Work item ->
Which lines run from the line with "# GFN1-xTB run" through the line with "### 2 An optimisation" in the entries below? Print them exactly, both ends included, and nothing more.

++++++

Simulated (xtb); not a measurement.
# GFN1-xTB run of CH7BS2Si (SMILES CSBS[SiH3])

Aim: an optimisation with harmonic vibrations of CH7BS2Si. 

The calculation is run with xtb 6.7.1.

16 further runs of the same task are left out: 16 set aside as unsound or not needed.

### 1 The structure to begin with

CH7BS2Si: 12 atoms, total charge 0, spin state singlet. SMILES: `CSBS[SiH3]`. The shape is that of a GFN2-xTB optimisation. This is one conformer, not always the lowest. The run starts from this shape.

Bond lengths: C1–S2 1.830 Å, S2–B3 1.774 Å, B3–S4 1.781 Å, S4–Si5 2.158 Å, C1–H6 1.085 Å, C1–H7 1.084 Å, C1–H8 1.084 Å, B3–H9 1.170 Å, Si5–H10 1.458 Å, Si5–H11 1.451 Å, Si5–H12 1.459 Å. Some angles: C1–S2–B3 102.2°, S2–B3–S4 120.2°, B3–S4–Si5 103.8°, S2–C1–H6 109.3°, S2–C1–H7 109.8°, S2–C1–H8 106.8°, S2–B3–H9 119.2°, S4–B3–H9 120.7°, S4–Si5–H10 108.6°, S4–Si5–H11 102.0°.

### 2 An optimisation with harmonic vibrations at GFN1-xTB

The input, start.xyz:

++++++

Task solution ->
# GFN1-xTB run of CH7BS2Si (SMILES CSBS[SiH3])

Aim: an optimisation with harmonic vibrations of CH7BS2Si. 

The calculation is run with xtb 6.7.1.

16 further runs of the same task are left out: 16 set aside as unsound or not needed.

### 1 The structure to begin with

CH7BS2Si: 12 atoms, total charge 0, spin state singlet. SMILES: `CSBS[SiH3]`. The shape is that of a GFN2-xTB optimisation. This is one conformer, not always the lowest. The run starts from this shape.

Bond lengths: C1–S2 1.830 Å, S2–B3 1.774 Å, B3–S4 1.781 Å, S4–Si5 2.158 Å, C1–H6 1.085 Å, C1–H7 1.084 Å, C1–H8 1.084 Å, B3–H9 1.170 Å, Si5–H10 1.458 Å, Si5–H11 1.451 Å, Si5–H12 1.459 Å. Some angles: C1–S2–B3 102.2°, S2–B3–S4 120.2°, B3–S4–Si5 103.8°, S2–C1–H6 109.3°, S2–C1–H7 109.8°, S2–C1–H8 106.8°, S2–B3–H9 119.2°, S4–B3–H9 120.7°, S4–Si5–H10 108.6°, S4–Si5–H11 102.0°.

### 2 An optimisation with harmonic vibrations at GFN1-xTB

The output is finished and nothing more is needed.